Brief: Look below for the line that has "cell | 26 | 46 |". Set down the lines from there through the line that has "VASP's potentials were", exactly as written.

━━━━━ Exercise data

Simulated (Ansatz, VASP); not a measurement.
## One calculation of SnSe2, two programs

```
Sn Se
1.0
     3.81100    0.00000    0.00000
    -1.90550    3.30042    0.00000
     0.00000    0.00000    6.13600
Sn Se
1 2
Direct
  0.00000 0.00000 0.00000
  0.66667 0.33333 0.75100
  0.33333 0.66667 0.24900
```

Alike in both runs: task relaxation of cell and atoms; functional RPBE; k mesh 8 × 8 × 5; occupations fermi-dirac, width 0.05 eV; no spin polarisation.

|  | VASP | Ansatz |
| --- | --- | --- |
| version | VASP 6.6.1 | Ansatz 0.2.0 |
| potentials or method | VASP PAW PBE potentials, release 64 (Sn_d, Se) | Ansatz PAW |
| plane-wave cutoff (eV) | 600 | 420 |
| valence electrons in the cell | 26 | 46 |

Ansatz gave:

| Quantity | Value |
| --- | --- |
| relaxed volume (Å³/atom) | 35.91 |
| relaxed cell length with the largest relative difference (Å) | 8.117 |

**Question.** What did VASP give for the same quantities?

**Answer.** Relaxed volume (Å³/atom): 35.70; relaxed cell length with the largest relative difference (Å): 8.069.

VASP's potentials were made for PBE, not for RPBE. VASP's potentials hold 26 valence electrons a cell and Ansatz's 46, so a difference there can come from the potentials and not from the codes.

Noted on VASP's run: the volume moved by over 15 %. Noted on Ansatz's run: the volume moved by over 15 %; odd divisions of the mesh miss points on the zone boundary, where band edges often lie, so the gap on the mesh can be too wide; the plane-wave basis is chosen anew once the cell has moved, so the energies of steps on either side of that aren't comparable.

━━━━━━━━━━

Response area:
| valence electrons in the cell | 26 | 46 |

Ansatz gave:

| Quantity | Value |
| --- | --- |
| relaxed volume (Å³/atom) | 35.91 |
| relaxed cell length with the largest relative difference (Å) | 8.117 |

**Question.** What did VASP give for the same quantities?

**Answer.** Relaxed volume (Å³/atom): 35.70; relaxed cell length with the largest relative difference (Å): 8.069.

VASP's potentials were made for PBE, not for RPBE. VASP's potentials hold 26 valence electrons a cell and Ansatz's 46, so a difference there can come from the potentials and not from the codes.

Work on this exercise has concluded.